- _Work item_: All the data below should be printed again without a single difference.

- _Dataset_:
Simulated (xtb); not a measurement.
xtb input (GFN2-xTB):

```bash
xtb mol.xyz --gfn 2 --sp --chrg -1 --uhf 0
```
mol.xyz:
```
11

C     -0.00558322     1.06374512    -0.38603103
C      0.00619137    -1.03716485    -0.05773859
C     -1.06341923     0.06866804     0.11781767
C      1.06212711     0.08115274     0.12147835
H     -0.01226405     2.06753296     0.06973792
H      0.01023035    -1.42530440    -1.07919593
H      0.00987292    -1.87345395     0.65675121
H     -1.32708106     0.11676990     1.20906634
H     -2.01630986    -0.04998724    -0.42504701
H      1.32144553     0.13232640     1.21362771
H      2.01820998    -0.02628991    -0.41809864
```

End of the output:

- _Written reply_:
Simulated (xtb); not a measurement.
xtb input (GFN2-xTB):

```bash
xtb mol.xyz --gfn 2 --sp --chrg -1 --uhf 0
```
mol.xyz:
```
11

C     -0.00558322     1.06374512    -0.38603103
C      0.00619137    -1.03716485    -0.05773859
C     -1.06341923     0.06866804     0.11781767
C      1.06212711     0.08115274     0.12147835
H     -0.01226405     2.06753296     0.06973792
H      0.01023035    -1.42530440    -1.07919593
H      0.00987292    -1.87345395     0.65675121
H     -1.32708106     0.11676990     1.20906634
H     -2.01630986    -0.04998724    -0.42504701
H      1.32144553     0.13232640     1.21362771
H      2.01820998    -0.02628991    -0.41809864
```

End of the output:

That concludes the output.